# ASSIGNMENT:
Your answer should be an exact copy of the data.

# GIVEN ENTRIES:
┄┄┄┄┄┄┄┄┄┄

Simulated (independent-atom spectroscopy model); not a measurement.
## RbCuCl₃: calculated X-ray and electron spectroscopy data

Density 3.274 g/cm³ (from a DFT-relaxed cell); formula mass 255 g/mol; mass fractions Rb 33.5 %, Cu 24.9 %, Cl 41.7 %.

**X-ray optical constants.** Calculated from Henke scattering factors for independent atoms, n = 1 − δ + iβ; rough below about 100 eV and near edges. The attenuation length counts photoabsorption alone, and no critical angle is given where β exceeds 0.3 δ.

┄┄┄┄┄┄┄┄┄┄

# SOLUTION:
Simulated (independent-atom spectroscopy model); not a measurement.
## RbCuCl₃: calculated X-ray and electron spectroscopy data

Density 3.274 g/cm³ (from a DFT-relaxed cell); formula mass 255 g/mol; mass fractions Rb 33.5 %, Cu 24.9 %, Cl 41.7 %.

**X-ray optical constants.** Calculated from Henke scattering factors for independent atoms, n = 1 − δ + iβ; rough below about 100 eV and near edges. The attenuation length counts photoabsorption alone, and no critical angle is given where β exceeds 0.3 δ.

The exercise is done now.